• _WORK ORDER_
Within the entries below, find the portion that opens with the line containing "Pressures at a" and closes with the line containing "- ENCUT = 800, POTCAR Cd_sv_GW (PBE.64 set), pressure". Retype that portion exactly and only.

• _SUPPLIED RECORDS_
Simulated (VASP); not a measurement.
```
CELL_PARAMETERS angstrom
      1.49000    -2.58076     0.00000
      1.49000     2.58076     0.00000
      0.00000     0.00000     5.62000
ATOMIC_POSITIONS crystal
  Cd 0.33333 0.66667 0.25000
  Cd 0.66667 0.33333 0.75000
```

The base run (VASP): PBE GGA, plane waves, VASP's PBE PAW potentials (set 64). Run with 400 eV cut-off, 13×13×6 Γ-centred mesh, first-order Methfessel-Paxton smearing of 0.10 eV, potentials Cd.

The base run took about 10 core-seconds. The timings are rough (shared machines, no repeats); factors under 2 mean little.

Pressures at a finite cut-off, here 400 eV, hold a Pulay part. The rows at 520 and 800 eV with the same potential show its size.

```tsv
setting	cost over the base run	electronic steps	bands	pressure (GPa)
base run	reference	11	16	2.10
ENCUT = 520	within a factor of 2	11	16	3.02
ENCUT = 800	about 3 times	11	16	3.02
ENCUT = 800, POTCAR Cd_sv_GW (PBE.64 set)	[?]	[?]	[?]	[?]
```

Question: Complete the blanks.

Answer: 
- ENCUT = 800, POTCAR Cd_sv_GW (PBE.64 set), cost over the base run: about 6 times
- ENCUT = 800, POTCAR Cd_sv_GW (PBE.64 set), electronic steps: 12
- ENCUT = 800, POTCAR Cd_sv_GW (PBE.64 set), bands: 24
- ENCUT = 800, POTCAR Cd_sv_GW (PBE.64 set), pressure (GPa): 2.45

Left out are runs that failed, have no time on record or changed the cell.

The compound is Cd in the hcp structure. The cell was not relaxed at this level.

• _WRITTEN REPLY_
Pressures at a finite cut-off, here 400 eV, hold a Pulay part. The rows at 520 and 800 eV with the same potential show its size.

```tsv
setting	cost over the base run	electronic steps	bands	pressure (GPa)
base run	reference	11	16	2.10
ENCUT = 520	within a factor of 2	11	16	3.02
ENCUT = 800	about 3 times	11	16	3.02
ENCUT = 800, POTCAR Cd_sv_GW (PBE.64 set)	[?]	[?]	[?]	[?]
```

Question: Complete the blanks.

Answer: 
- ENCUT = 800, POTCAR Cd_sv_GW (PBE.64 set), cost over the base run: about 6 times
- ENCUT = 800, POTCAR Cd_sv_GW (PBE.64 set), electronic steps: 12
- ENCUT = 800, POTCAR Cd_sv_GW (PBE.64 set), bands: 24
- ENCUT = 800, POTCAR Cd_sv_GW (PBE.64 set), pressure (GPa): 2.45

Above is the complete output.